Work instruction: Repeat the entries that appear below, exactly as they are given.

Listed entries:
━━━━━━━━━━━━━━━━
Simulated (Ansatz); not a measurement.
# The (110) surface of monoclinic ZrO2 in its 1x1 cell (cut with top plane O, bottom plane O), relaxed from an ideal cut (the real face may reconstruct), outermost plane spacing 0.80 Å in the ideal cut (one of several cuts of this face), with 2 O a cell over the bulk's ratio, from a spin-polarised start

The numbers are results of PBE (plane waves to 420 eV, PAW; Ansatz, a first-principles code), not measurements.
━━━━━━━━━━━━━━━━

Response:
Simulated (Ansatz); not a measurement.
# The (110) surface of monoclinic ZrO2 in its 1x1 cell (cut with top plane O, bottom plane O), relaxed from an ideal cut (the real face may reconstruct), outermost plane spacing 0.80 Å in the ideal cut (one of several cuts of this face), with 2 O a cell over the bulk's ratio, from a spin-polarised start

The numbers are results of PBE (plane waves to 420 eV, PAW; Ansatz, a first-principles code), not measurements.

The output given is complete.